_RECORDS PROVIDED_:
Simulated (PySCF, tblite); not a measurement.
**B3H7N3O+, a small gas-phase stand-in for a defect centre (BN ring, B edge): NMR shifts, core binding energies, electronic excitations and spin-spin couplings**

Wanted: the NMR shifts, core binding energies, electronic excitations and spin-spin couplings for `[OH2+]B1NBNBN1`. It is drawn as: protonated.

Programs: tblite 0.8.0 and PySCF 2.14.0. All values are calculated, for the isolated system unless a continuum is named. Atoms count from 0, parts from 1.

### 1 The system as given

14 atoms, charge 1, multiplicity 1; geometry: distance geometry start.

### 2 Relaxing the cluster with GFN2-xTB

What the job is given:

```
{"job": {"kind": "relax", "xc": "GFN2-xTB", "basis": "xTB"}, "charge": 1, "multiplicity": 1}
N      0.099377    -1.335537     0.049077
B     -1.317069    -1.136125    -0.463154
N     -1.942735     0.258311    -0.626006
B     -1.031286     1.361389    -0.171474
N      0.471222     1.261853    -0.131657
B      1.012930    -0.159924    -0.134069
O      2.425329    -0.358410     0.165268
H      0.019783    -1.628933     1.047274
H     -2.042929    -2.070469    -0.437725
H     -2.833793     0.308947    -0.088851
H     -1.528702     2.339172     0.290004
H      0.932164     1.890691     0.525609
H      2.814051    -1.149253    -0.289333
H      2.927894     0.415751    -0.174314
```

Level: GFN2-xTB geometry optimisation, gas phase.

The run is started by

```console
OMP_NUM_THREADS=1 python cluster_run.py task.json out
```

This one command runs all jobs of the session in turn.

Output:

_WORK ITEM_:
The lines to retype, exactly and only, run from the first line of the material through the line with "Wanted: the NMR".

_WRITTEN SOLUTION_:
Simulated (PySCF, tblite); not a measurement.
**B3H7N3O+, a small gas-phase stand-in for a defect centre (BN ring, B edge): NMR shifts, core binding energies, electronic excitations and spin-spin couplings**

Wanted: the NMR shifts, core binding energies, electronic excitations and spin-spin couplings for `[OH2+]B1NBNBN1`. It is drawn as: protonated.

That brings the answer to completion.